▶ [The data]
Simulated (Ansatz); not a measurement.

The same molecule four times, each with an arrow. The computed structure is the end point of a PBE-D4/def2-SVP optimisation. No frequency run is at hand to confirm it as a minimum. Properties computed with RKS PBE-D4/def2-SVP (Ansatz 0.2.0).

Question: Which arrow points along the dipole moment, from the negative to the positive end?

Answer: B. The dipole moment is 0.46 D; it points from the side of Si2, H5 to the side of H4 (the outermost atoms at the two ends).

▶ [Requirement] Beginning at the line above that contains "The same molecule", return each line exactly through the line that contains "Question: Which arrow", and no others.

▶ [Answer section]
The same molecule four times, each with an arrow. The computed structure is the end point of a PBE-D4/def2-SVP optimisation. No frequency run is at hand to confirm it as a minimum. Properties computed with RKS PBE-D4/def2-SVP (Ansatz 0.2.0).

Question: Which arrow points along the dipole moment, from the negative to the positive end?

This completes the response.